• [Work task]
Nothing in the data may be altered; restate all of it exactly.

• [Given entries]

________________

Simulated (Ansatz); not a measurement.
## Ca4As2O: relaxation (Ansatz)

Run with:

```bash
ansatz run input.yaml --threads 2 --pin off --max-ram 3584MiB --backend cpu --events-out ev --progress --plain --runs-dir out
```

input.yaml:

________________

• [Task output]
Simulated (Ansatz); not a measurement.
## Ca4As2O: relaxation (Ansatz)

Run with:

```bash
ansatz run input.yaml --threads 2 --pin off --max-ram 3584MiB --backend cpu --events-out ev --progress --plain --runs-dir out
```

input.yaml:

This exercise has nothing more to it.